**Work instruction:**
Taking the first line of the listing as the start and the line containing "-0.232 | -0.035 |" as the end, reproduce everything in between exactly, both ends included.

-------- Raw data --------

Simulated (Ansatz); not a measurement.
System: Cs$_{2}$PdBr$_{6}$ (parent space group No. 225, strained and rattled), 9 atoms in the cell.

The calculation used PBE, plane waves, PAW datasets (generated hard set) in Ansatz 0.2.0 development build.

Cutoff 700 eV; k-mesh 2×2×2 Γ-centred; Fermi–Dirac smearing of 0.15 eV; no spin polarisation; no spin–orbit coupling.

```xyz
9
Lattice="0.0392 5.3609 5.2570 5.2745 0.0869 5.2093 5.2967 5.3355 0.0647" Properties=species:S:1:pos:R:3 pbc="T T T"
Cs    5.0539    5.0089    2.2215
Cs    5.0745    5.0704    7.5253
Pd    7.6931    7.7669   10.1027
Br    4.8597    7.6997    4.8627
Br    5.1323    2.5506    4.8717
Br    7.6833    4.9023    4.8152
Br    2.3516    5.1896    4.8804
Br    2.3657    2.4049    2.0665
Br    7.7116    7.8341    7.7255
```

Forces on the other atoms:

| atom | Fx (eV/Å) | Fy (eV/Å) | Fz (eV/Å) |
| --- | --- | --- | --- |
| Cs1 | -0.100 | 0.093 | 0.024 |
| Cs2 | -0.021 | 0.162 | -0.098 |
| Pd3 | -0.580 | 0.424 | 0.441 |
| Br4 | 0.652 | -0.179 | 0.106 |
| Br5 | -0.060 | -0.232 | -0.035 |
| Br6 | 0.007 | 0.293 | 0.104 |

--------

**Answer space:**
Simulated (Ansatz); not a measurement.
System: Cs$_{2}$PdBr$_{6}$ (parent space group No. 225, strained and rattled), 9 atoms in the cell.

The calculation used PBE, plane waves, PAW datasets (generated hard set) in Ansatz 0.2.0 development build.

Cutoff 700 eV; k-mesh 2×2×2 Γ-centred; Fermi–Dirac smearing of 0.15 eV; no spin polarisation; no spin–orbit coupling.

```xyz
9
Lattice="0.0392 5.3609 5.2570 5.2745 0.0869 5.2093 5.2967 5.3355 0.0647" Properties=species:S:1:pos:R:3 pbc="T T T"
Cs    5.0539    5.0089    2.2215
Cs    5.0745    5.0704    7.5253
Pd    7.6931    7.7669   10.1027
Br    4.8597    7.6997    4.8627
Br    5.1323    2.5506    4.8717
Br    7.6833    4.9023    4.8152
Br    2.3516    5.1896    4.8804
Br    2.3657    2.4049    2.0665
Br    7.7116    7.8341    7.7255
```

Forces on the other atoms:

| atom | Fx (eV/Å) | Fy (eV/Å) | Fz (eV/Å) |
| --- | --- | --- | --- |
| Cs1 | -0.100 | 0.093 | 0.024 |
| Cs2 | -0.021 | 0.162 | -0.098 |
| Pd3 | -0.580 | 0.424 | 0.441 |
| Br4 | 0.652 | -0.179 | 0.106 |
| Br5 | -0.060 | -0.232 | -0.035 |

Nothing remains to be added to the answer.